TASK ITEM: Please take the entries below from the first line through the line containing "## (2) Energy" and repeat them exactly, leaving out everything after.

DATASET RECORDS:
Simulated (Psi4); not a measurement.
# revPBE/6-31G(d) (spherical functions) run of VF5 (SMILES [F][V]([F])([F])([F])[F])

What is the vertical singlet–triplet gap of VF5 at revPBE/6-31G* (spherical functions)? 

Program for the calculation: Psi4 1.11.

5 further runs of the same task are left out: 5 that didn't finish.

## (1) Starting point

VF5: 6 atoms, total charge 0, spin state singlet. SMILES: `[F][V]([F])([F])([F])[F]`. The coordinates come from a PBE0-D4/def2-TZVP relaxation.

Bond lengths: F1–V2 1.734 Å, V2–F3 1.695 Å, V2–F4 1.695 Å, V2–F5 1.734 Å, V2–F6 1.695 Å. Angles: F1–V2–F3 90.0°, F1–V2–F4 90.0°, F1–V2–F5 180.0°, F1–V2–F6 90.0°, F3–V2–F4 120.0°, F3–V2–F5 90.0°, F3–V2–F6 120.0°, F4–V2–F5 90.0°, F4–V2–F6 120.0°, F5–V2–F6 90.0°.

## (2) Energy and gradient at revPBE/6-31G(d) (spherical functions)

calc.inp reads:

RESPONSE:
Simulated (Psi4); not a measurement.
# revPBE/6-31G(d) (spherical functions) run of VF5 (SMILES [F][V]([F])([F])([F])[F])

What is the vertical singlet–triplet gap of VF5 at revPBE/6-31G* (spherical functions)? 

Program for the calculation: Psi4 1.11.

5 further runs of the same task are left out: 5 that didn't finish.

## (1) Starting point

VF5: 6 atoms, total charge 0, spin state singlet. SMILES: `[F][V]([F])([F])([F])[F]`. The coordinates come from a PBE0-D4/def2-TZVP relaxation.

Bond lengths: F1–V2 1.734 Å, V2–F3 1.695 Å, V2–F4 1.695 Å, V2–F5 1.734 Å, V2–F6 1.695 Å. Angles: F1–V2–F3 90.0°, F1–V2–F4 90.0°, F1–V2–F5 180.0°, F1–V2–F6 90.0°, F3–V2–F4 120.0°, F3–V2–F5 90.0°, F3–V2–F6 120.0°, F4–V2–F5 90.0°, F4–V2–F6 120.0°, F5–V2–F6 90.0°.

## (2) Energy and gradient at revPBE/6-31G(d) (spherical functions)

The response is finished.